● RECORD EXTRACTS:
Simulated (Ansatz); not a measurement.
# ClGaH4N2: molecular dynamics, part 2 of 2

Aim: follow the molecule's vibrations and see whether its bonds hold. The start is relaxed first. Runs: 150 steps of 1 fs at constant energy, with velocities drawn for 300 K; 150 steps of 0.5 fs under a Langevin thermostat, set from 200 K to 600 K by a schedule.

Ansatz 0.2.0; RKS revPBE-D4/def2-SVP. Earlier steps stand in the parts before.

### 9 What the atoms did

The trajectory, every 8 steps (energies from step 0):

● REQUIREMENT: From the first line to the last, please quote the material above exactly.

● ANSWER AREA:
Simulated (Ansatz); not a measurement.
# ClGaH4N2: molecular dynamics, part 2 of 2

Aim: follow the molecule's vibrations and see whether its bonds hold. The start is relaxed first. Runs: 150 steps of 1 fs at constant energy, with velocities drawn for 300 K; 150 steps of 0.5 fs under a Langevin thermostat, set from 200 K to 600 K by a schedule.

Ansatz 0.2.0; RKS revPBE-D4/def2-SVP. Earlier steps stand in the parts before.

### 9 What the atoms did

The trajectory, every 8 steps (energies from step 0):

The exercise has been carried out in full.